Assigned task: Copy out every record that follows, word for word.

Extracted information:
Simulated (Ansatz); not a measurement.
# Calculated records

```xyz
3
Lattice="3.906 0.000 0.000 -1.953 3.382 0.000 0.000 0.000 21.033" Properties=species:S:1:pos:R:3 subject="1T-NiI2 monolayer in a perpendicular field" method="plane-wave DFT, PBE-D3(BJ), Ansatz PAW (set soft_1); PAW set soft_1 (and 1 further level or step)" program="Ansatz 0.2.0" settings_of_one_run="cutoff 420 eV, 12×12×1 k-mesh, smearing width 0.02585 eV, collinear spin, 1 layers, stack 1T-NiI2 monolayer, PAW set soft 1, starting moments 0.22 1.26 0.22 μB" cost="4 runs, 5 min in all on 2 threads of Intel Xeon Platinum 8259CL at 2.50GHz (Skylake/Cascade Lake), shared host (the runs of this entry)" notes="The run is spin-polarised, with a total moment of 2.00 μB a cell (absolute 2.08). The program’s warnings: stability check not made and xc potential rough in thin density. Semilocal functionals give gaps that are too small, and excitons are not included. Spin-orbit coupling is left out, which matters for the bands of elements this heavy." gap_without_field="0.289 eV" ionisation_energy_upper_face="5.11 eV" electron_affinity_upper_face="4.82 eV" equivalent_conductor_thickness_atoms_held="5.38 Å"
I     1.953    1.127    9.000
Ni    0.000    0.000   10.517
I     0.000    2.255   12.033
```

Expected answer:
Simulated (Ansatz); not a measurement.
# Calculated records

```xyz
3
Lattice="3.906 0.000 0.000 -1.953 3.382 0.000 0.000 0.000 21.033" Properties=species:S:1:pos:R:3 subject="1T-NiI2 monolayer in a perpendicular field" method="plane-wave DFT, PBE-D3(BJ), Ansatz PAW (set soft_1); PAW set soft_1 (and 1 further level or step)" program="Ansatz 0.2.0" settings_of_one_run="cutoff 420 eV, 12×12×1 k-mesh, smearing width 0.02585 eV, collinear spin, 1 layers, stack 1T-NiI2 monolayer, PAW set soft 1, starting moments 0.22 1.26 0.22 μB" cost="4 runs, 5 min in all on 2 threads of Intel Xeon Platinum 8259CL at 2.50GHz (Skylake/Cascade Lake), shared host (the runs of this entry)" notes="The run is spin-polarised, with a total moment of 2.00 μB a cell (absolute 2.08). The program’s warnings: stability check not made and xc potential rough in thin density. Semilocal functionals give gaps that are too small, and excitons are not included. Spin-orbit coupling is left out, which matters for the bands of elements this heavy." gap_without_field="0.289 eV" ionisation_energy_upper_face="5.11 eV" electron_affinity_upper_face="4.82 eV" equivalent_conductor_thickness_atoms_held="5.38 Å"
I     1.953    1.127    9.000
Ni    0.000    0.000   10.517
I     0.000    2.255   12.033
```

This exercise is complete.